- Entries shown -
====
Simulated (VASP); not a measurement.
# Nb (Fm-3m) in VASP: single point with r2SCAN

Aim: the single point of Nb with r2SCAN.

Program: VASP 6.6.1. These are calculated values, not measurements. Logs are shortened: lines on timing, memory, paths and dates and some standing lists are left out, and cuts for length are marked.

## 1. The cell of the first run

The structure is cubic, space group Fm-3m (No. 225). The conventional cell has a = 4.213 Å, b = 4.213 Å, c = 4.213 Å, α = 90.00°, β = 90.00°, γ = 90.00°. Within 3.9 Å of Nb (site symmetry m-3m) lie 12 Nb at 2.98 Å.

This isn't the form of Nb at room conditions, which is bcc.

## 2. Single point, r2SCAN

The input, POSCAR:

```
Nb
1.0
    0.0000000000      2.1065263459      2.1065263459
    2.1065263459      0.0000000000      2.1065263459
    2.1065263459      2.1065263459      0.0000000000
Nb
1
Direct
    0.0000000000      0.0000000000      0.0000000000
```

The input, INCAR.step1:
====

- Requirement -
Nothing should be missing: every line above must be reproduced exactly.

- Written reply -
Simulated (VASP); not a measurement.
# Nb (Fm-3m) in VASP: single point with r2SCAN

Aim: the single point of Nb with r2SCAN.

Program: VASP 6.6.1. These are calculated values, not measurements. Logs are shortened: lines on timing, memory, paths and dates and some standing lists are left out, and cuts for length are marked.

## 1. The cell of the first run

The structure is cubic, space group Fm-3m (No. 225). The conventional cell has a = 4.213 Å, b = 4.213 Å, c = 4.213 Å, α = 90.00°, β = 90.00°, γ = 90.00°. Within 3.9 Å of Nb (site symmetry m-3m) lie 12 Nb at 2.98 Å.

This isn't the form of Nb at room conditions, which is bcc.

## 2. Single point, r2SCAN

The input, POSCAR:

```
Nb
1.0
    0.0000000000      2.1065263459      2.1065263459
    2.1065263459      0.0000000000      2.1065263459
    2.1065263459      2.1065263459      0.0000000000
Nb
1
Direct
    0.0000000000      0.0000000000      0.0000000000
```

The input, INCAR.step1:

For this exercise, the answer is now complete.